* **ASSIGNMENT**:
Print exactly what the entries say, line by line, from the first line down to the one with "Program: Ansatz.", inclusive.

* **EXTRACTED INFORMATION**:
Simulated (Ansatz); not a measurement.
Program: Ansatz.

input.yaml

* **SOLUTION**:
Simulated (Ansatz); not a measurement.
Program: Ansatz.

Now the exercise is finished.